### RECORDS SHOWN
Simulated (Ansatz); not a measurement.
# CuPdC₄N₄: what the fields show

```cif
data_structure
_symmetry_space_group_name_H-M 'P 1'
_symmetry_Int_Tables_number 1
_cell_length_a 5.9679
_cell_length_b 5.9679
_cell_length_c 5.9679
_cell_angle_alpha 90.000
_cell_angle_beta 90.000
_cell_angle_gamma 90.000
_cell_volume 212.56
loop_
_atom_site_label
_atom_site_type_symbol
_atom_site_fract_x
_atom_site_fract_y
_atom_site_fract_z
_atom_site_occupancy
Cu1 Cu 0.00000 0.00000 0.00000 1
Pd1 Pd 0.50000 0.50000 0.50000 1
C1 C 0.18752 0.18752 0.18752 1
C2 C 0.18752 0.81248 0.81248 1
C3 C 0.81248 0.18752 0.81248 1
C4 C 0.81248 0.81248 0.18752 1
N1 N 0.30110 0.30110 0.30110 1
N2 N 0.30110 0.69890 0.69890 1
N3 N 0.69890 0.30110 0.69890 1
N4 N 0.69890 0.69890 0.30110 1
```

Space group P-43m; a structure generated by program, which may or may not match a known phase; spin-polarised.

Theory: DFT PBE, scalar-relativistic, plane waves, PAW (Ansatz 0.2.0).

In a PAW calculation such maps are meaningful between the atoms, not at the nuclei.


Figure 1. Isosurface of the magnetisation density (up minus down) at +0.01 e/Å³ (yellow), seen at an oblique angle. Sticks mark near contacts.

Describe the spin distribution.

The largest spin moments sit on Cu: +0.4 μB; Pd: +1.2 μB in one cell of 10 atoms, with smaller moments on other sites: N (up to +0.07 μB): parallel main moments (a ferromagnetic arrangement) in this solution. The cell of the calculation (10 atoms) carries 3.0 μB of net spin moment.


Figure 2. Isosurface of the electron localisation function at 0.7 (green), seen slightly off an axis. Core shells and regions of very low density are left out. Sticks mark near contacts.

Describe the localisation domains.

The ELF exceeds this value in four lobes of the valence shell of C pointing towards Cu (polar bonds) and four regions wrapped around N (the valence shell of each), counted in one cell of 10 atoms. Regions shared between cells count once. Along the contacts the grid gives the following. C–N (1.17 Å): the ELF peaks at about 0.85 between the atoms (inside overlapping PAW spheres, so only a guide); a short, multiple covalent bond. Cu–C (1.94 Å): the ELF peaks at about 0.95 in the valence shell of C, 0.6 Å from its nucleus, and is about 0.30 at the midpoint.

### WORK ITEM
Within the data above, the lines from the one with "# CuPdC₄N₄: what the fields show" to the one with "Describe the spin distribution." must be repeated exactly; no other line belongs in the answer.

### TASK RESPONSE
# CuPdC₄N₄: what the fields show

```cif
data_structure
_symmetry_space_group_name_H-M 'P 1'
_symmetry_Int_Tables_number 1
_cell_length_a 5.9679
_cell_length_b 5.9679
_cell_length_c 5.9679
_cell_angle_alpha 90.000
_cell_angle_beta 90.000
_cell_angle_gamma 90.000
_cell_volume 212.56
loop_
_atom_site_label
_atom_site_type_symbol
_atom_site_fract_x
_atom_site_fract_y
_atom_site_fract_z
_atom_site_occupancy
Cu1 Cu 0.00000 0.00000 0.00000 1
Pd1 Pd 0.50000 0.50000 0.50000 1
C1 C 0.18752 0.18752 0.18752 1
C2 C 0.18752 0.81248 0.81248 1
C3 C 0.81248 0.18752 0.81248 1
C4 C 0.81248 0.81248 0.18752 1
N1 N 0.30110 0.30110 0.30110 1
N2 N 0.30110 0.69890 0.69890 1
N3 N 0.69890 0.30110 0.69890 1
N4 N 0.69890 0.69890 0.30110 1
```

Space group P-43m; a structure generated by program, which may or may not match a known phase; spin-polarised.

Theory: DFT PBE, scalar-relativistic, plane waves, PAW (Ansatz 0.2.0).

In a PAW calculation such maps are meaningful between the atoms, not at the nuclei.


Figure 1. Isosurface of the magnetisation density (up minus down) at +0.01 e/Å³ (yellow), seen at an oblique angle. Sticks mark near contacts.

Describe the spin distribution.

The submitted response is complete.